# Source information
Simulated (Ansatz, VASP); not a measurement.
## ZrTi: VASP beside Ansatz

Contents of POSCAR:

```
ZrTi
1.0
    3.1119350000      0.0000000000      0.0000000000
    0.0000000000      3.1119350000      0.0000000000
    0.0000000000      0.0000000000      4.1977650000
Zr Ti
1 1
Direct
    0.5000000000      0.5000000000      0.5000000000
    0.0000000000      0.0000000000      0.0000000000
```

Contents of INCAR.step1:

# Action item
Would you reproduce the material above in full, exactly as given?

# Task output
Simulated (Ansatz, VASP); not a measurement.
## ZrTi: VASP beside Ansatz

Contents of POSCAR:

```
ZrTi
1.0
    3.1119350000      0.0000000000      0.0000000000
    0.0000000000      3.1119350000      0.0000000000
    0.0000000000      0.0000000000      4.1977650000
Zr Ti
1 1
Direct
    0.5000000000      0.5000000000      0.5000000000
    0.0000000000      0.0000000000      0.0000000000
```

Contents of INCAR.step1:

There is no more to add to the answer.